[Opening DATA FOR ANALYSIS section]

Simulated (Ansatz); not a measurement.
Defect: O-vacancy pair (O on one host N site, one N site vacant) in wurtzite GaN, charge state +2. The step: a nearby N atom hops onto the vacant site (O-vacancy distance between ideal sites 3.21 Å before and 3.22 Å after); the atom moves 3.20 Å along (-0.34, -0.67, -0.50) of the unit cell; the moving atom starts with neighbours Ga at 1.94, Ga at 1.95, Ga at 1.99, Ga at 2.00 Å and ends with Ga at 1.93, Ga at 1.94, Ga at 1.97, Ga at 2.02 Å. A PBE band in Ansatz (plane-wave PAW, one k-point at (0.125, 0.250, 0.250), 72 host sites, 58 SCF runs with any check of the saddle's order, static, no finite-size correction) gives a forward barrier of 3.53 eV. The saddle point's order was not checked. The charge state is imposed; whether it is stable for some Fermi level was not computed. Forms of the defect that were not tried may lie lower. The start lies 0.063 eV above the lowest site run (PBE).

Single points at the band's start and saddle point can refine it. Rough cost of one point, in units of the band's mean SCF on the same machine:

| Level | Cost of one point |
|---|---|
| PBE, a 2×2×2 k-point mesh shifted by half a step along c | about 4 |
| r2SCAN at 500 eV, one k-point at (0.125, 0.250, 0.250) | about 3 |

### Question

[Closing DATA FOR ANALYSIS section]

Could you restate, word for word, the lines above from the one with "Single points at" to the one with "0.250) | about 3 |", both included?

Single points at the band's start and saddle point can refine it. Rough cost of one point, in units of the band's mean SCF on the same machine:

| Level | Cost of one point |
|---|---|
| PBE, a 2×2×2 k-point mesh shifted by half a step along c | about 4 |
| r2SCAN at 500 eV, one k-point at (0.125, 0.250, 0.250) | about 3 |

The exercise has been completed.